▶ _WORK TASK_
Of all the lines in the entries below, give again exactly those starting at the line containing "VASP 6.6.1 and Ansatz 0.2.0." and ending at the line containing "### 4. Differences", both ends included, and no others.

▶ _STORED DATA_
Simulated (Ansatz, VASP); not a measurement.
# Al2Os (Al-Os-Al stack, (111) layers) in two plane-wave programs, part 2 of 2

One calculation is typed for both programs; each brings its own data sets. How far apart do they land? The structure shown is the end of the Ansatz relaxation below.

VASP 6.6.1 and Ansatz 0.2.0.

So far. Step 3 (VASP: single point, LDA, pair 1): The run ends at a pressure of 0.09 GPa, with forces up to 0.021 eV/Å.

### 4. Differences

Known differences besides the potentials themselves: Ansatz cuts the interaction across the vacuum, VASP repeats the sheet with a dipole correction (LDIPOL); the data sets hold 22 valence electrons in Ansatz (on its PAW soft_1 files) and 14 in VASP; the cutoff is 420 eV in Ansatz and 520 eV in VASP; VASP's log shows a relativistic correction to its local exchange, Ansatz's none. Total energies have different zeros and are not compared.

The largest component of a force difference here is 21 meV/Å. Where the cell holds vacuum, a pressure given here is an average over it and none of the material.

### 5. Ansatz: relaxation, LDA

▶ _RESPONSE_
VASP 6.6.1 and Ansatz 0.2.0.

So far. Step 3 (VASP: single point, LDA, pair 1): The run ends at a pressure of 0.09 GPa, with forces up to 0.021 eV/Å.

### 4. Differences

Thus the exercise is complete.